Using the listing below, set down exactly the lines starting at the line that contains "Shortest interatomic distance: 1.535" and ending at the line that contains "Energy relative to", both included, and no others.

Material supplied Start Marker
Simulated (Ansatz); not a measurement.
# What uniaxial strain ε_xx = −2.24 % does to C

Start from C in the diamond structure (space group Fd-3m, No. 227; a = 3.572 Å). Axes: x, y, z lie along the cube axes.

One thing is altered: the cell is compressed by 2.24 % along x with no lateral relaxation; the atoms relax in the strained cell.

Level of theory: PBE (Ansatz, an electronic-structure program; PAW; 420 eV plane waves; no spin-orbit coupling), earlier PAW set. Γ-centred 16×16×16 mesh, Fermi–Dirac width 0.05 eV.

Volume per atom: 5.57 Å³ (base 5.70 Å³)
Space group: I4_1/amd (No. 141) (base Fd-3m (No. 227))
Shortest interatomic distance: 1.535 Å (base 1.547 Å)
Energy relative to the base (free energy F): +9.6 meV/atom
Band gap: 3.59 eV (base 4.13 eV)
Material supplied End Marker

■ Task answer ■
Shortest interatomic distance: 1.535 Å (base 1.547 Å)
Energy relative to the base (free energy F): +9.6 meV/atom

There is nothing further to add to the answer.